■ WORK INSTRUCTION:
Write out again, please, the records below from the first line to the line holding "Question: Describe the change and its energy.", inclusive, and nothing else.

**********

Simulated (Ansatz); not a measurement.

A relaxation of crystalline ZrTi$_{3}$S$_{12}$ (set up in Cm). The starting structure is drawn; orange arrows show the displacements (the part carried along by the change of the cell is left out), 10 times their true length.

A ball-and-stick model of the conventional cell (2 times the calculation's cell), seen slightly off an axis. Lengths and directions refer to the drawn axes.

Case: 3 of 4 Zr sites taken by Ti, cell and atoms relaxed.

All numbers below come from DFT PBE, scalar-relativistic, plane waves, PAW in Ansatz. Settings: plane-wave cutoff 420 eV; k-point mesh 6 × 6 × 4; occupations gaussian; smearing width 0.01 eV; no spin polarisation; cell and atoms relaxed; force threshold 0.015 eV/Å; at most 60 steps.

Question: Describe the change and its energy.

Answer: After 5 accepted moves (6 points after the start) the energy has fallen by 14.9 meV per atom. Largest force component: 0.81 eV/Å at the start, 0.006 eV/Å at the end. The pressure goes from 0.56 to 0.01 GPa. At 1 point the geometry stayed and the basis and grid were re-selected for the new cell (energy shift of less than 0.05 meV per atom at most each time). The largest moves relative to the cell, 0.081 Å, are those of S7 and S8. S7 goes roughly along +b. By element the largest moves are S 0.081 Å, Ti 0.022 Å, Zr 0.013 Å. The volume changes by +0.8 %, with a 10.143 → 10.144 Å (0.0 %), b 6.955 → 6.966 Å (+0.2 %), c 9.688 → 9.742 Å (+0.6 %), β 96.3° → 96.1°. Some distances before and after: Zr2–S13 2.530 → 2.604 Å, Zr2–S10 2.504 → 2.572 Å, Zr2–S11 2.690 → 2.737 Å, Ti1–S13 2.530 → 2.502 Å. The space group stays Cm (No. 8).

**********

■ ANSWER SPACE:
Simulated (Ansatz); not a measurement.

A relaxation of crystalline ZrTi$_{3}$S$_{12}$ (set up in Cm). The starting structure is drawn; orange arrows show the displacements (the part carried along by the change of the cell is left out), 10 times their true length.

A ball-and-stick model of the conventional cell (2 times the calculation's cell), seen slightly off an axis. Lengths and directions refer to the drawn axes.

Case: 3 of 4 Zr sites taken by Ti, cell and atoms relaxed.

All numbers below come from DFT PBE, scalar-relativistic, plane waves, PAW in Ansatz. Settings: plane-wave cutoff 420 eV; k-point mesh 6 × 6 × 4; occupations gaussian; smearing width 0.01 eV; no spin polarisation; cell and atoms relaxed; force threshold 0.015 eV/Å; at most 60 steps.

Question: Describe the change and its energy.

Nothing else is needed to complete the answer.